[EXERCISE] Your task is to write out exactly the lines of the listing below, from the first down to the line that holds "Assign A and B.".

-------- SUPPLIED INFORMATION

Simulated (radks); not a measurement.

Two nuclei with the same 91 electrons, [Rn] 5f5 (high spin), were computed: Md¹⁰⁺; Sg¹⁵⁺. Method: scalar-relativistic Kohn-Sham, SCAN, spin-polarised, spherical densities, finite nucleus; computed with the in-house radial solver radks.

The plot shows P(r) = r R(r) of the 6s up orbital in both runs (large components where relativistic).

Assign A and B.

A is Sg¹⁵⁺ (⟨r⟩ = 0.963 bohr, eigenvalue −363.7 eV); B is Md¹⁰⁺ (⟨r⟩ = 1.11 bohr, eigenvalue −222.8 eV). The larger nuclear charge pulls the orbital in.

----------------

[EXERCISE RESPONSE]
Simulated (radks); not a measurement.

Two nuclei with the same 91 electrons, [Rn] 5f5 (high spin), were computed: Md¹⁰⁺; Sg¹⁵⁺. Method: scalar-relativistic Kohn-Sham, SCAN, spin-polarised, spherical densities, finite nucleus; computed with the in-house radial solver radks.

The plot shows P(r) = r R(r) of the 6s up orbital in both runs (large components where relativistic).

Assign A and B.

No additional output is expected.